→ ACTIVITY: From the entries below, transcribe exactly the lines between the line holding "distance is 3.30 Å." and the line holding "site not described.", inclusive; skip all other lines.

→ GIVEN RECORDS:
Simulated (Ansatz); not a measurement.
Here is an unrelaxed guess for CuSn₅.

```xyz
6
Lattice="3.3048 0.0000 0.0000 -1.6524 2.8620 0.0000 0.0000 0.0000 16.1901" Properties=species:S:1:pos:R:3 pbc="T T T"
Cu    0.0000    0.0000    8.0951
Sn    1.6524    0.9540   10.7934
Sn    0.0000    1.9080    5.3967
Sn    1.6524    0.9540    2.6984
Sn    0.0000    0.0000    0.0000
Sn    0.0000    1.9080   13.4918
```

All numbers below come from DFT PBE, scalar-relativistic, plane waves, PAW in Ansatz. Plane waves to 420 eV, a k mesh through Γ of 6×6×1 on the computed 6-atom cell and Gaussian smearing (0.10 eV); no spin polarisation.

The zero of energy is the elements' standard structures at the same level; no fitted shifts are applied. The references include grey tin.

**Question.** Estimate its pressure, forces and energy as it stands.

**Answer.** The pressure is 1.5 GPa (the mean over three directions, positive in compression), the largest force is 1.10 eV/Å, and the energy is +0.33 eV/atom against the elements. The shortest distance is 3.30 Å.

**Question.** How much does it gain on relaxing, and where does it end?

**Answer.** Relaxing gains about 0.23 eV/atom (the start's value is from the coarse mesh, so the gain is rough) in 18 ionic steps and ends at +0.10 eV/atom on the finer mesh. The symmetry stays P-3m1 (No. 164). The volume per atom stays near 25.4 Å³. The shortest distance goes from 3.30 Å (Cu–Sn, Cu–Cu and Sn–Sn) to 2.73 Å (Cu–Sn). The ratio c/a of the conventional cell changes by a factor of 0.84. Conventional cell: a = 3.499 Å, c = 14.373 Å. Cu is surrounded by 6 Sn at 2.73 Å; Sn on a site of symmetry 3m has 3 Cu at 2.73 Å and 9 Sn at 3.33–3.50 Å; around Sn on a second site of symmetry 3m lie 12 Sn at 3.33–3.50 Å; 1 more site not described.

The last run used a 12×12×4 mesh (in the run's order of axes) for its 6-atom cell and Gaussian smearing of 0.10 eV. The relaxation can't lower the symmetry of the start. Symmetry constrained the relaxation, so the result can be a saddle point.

→ RESPONSE AREA:
**Answer.** The pressure is 1.5 GPa (the mean over three directions, positive in compression), the largest force is 1.10 eV/Å, and the energy is +0.33 eV/atom against the elements. The shortest distance is 3.30 Å.

**Question.** How much does it gain on relaxing, and where does it end?

**Answer.** Relaxing gains about 0.23 eV/atom (the start's value is from the coarse mesh, so the gain is rough) in 18 ionic steps and ends at +0.10 eV/atom on the finer mesh. The symmetry stays P-3m1 (No. 164). The volume per atom stays near 25.4 Å³. The shortest distance goes from 3.30 Å (Cu–Sn, Cu–Cu and Sn–Sn) to 2.73 Å (Cu–Sn). The ratio c/a of the conventional cell changes by a factor of 0.84. Conventional cell: a = 3.499 Å, c = 14.373 Å. Cu is surrounded by 6 Sn at 2.73 Å; Sn on a site of symmetry 3m has 3 Cu at 2.73 Å and 9 Sn at 3.33–3.50 Å; around Sn on a second site of symmetry 3m lie 12 Sn at 3.33–3.50 Å; 1 more site not described.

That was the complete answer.